Source information>
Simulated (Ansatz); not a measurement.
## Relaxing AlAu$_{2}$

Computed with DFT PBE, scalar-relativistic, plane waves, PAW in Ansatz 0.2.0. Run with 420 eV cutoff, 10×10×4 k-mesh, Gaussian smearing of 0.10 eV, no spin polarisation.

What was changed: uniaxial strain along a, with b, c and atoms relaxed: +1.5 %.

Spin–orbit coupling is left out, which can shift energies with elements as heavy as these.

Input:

Task item>
Copy out word for word each line of the listing, from the very first line down to the line containing "Spin–orbit coupling is", and stop after that line.

Task output>
Simulated (Ansatz); not a measurement.
## Relaxing AlAu$_{2}$

Computed with DFT PBE, scalar-relativistic, plane waves, PAW in Ansatz 0.2.0. Run with 420 eV cutoff, 10×10×4 k-mesh, Gaussian smearing of 0.10 eV, no spin polarisation.

What was changed: uniaxial strain along a, with b, c and atoms relaxed: +1.5 %.

Spin–orbit coupling is left out, which can shift energies with elements as heavy as these.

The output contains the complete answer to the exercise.